SUPPLIED DATA ::
- - - -

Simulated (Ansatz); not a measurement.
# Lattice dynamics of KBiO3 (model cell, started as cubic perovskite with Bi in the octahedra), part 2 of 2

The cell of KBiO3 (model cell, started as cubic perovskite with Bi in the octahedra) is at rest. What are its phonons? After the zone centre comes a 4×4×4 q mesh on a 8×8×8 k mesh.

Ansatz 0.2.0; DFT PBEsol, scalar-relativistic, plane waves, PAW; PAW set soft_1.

- - - -

WORK REQUEST :: Every line of the material above should be repeated exactly.

WORKED SOLUTION ::
Simulated (Ansatz); not a measurement.
# Lattice dynamics of KBiO3 (model cell, started as cubic perovskite with Bi in the octahedra), part 2 of 2

The cell of KBiO3 (model cell, started as cubic perovskite with Bi in the octahedra) is at rest. What are its phonons? After the zone centre comes a 4×4×4 q mesh on a 8×8×8 k mesh.

Ansatz 0.2.0; DFT PBEsol, scalar-relativistic, plane waves, PAW; PAW set soft_1.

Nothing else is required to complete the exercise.